▶ [Work order]
A faithful, word-for-word transcription of all the data is what is needed.

▶ [Record set]
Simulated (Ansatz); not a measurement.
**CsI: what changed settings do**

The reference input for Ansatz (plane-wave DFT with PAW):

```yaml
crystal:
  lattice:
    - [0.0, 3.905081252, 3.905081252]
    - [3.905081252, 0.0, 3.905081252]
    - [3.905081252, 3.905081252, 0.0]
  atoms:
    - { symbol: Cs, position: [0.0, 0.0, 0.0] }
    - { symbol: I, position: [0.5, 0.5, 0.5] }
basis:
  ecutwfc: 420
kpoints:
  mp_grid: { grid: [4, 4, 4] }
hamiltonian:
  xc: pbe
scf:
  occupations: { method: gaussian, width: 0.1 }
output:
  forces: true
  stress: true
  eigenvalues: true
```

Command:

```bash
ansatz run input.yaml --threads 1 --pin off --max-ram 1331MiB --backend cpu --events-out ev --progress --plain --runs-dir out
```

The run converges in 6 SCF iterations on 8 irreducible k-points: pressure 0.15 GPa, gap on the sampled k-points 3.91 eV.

▶ [Solution]
Simulated (Ansatz); not a measurement.
**CsI: what changed settings do**

The reference input for Ansatz (plane-wave DFT with PAW):

```yaml
crystal:
  lattice:
    - [0.0, 3.905081252, 3.905081252]
    - [3.905081252, 0.0, 3.905081252]
    - [3.905081252, 3.905081252, 0.0]
  atoms:
    - { symbol: Cs, position: [0.0, 0.0, 0.0] }
    - { symbol: I, position: [0.5, 0.5, 0.5] }
basis:
  ecutwfc: 420
kpoints:
  mp_grid: { grid: [4, 4, 4] }
hamiltonian:
  xc: pbe
scf:
  occupations: { method: gaussian, width: 0.1 }
output:
  forces: true
  stress: true
  eigenvalues: true
```

Command:

```bash
ansatz run input.yaml --threads 1 --pin off --max-ram 1331MiB --backend cpu --events-out ev --progress --plain --runs-dir out
```

The run converges in 6 SCF iterations on 8 irreducible k-points: pressure 0.15 GPa, gap on the sampled k-points 3.91 eV.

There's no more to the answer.